# Brief:
Please output every entry below precisely as written.

---- Available data

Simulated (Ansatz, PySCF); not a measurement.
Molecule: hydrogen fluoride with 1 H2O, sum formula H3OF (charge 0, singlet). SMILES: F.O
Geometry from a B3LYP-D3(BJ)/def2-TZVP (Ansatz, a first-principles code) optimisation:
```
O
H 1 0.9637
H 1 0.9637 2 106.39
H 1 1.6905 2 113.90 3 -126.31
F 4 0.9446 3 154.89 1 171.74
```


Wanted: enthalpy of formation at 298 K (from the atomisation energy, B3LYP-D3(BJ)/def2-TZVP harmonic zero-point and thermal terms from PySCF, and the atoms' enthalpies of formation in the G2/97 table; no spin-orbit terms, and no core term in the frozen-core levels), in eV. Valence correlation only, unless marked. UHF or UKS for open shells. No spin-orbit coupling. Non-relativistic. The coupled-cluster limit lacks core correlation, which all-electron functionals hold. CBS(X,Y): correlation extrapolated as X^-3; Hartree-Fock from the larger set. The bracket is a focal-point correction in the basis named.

--------

# Exercise response:
Simulated (Ansatz, PySCF); not a measurement.
Molecule: hydrogen fluoride with 1 H2O, sum formula H3OF (charge 0, singlet). SMILES: F.O
Geometry from a B3LYP-D3(BJ)/def2-TZVP (Ansatz, a first-principles code) optimisation:
```
O
H 1 0.9637
H 1 0.9637 2 106.39
H 1 1.6905 2 113.90 3 -126.31
F 4 0.9446 3 154.89 1 171.74
```


Wanted: enthalpy of formation at 298 K (from the atomisation energy, B3LYP-D3(BJ)/def2-TZVP harmonic zero-point and thermal terms from PySCF, and the atoms' enthalpies of formation in the G2/97 table; no spin-orbit terms, and no core term in the frozen-core levels), in eV. Valence correlation only, unless marked. UHF or UKS for open shells. No spin-orbit coupling. Non-relativistic. The coupled-cluster limit lacks core correlation, which all-electron functionals hold. CBS(X,Y): correlation extrapolated as X^-3; Hartree-Fock from the larger set. The bracket is a focal-point correction in the basis named.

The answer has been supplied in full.